Record set below:

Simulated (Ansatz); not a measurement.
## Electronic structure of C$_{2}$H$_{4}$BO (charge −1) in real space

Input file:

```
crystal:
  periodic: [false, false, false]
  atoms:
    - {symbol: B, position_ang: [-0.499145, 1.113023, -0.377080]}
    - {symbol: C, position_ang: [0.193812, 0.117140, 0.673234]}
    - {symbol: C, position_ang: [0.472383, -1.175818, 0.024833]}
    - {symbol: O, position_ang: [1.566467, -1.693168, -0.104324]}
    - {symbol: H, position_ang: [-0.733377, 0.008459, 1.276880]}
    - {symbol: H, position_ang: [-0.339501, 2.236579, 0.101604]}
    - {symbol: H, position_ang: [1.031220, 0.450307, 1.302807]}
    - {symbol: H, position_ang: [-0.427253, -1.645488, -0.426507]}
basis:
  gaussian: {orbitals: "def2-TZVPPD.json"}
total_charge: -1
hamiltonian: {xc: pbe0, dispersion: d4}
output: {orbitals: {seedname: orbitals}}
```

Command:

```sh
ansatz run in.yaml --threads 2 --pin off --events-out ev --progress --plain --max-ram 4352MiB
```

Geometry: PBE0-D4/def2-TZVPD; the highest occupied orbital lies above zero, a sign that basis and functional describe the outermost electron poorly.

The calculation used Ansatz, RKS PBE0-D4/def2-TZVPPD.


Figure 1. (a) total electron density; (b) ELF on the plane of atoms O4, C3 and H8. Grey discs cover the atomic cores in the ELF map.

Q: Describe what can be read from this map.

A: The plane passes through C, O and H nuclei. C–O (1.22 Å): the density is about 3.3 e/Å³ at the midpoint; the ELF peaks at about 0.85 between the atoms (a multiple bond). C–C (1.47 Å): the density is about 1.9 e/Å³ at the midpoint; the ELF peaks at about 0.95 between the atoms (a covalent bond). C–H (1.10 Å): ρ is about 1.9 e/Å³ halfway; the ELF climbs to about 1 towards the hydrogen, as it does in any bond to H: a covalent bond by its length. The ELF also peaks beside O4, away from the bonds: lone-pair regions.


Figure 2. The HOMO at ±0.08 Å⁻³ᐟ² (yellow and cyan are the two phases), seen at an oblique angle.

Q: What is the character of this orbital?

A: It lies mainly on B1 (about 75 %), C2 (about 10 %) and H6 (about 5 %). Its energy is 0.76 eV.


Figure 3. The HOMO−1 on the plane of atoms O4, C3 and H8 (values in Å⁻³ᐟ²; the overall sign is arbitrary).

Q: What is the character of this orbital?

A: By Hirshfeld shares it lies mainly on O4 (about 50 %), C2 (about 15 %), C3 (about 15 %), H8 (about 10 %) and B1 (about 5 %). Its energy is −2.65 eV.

End of Record set.

◆ **Requirement**:
Your reply is to repeat, unchanged, the lines above running from the one with "Geometry: PBE0-D4/def2-TZVPD; the" up to and including the one with "The calculation used".

◆ **Response**:
Geometry: PBE0-D4/def2-TZVPD; the highest occupied orbital lies above zero, a sign that basis and functional describe the outermost electron poorly.

The calculation used Ansatz, RKS PBE0-D4/def2-TZVPPD.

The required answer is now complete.